### ACTION ITEM
Please repeat the listing exactly, starting at its first line and stopping after the line that contains "The cell is".

───── DATA LISTING

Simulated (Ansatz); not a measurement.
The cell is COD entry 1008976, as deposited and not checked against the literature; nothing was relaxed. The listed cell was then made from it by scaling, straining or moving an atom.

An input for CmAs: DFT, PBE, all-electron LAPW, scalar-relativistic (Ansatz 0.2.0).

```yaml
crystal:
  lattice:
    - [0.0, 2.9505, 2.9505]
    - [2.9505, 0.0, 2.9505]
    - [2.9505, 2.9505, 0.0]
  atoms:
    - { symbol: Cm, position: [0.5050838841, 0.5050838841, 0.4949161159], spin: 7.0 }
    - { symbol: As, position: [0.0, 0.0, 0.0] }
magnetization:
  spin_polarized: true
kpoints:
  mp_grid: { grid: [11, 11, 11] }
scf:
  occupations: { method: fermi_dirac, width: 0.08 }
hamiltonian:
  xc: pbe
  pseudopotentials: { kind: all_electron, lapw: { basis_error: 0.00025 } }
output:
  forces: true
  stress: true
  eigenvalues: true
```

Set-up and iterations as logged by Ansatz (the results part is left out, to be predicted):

──────────

### ANSWER SPACE
Simulated (Ansatz); not a measurement.
The cell is COD entry 1008976, as deposited and not checked against the literature; nothing was relaxed. The listed cell was then made from it by scaling, straining or moving an atom.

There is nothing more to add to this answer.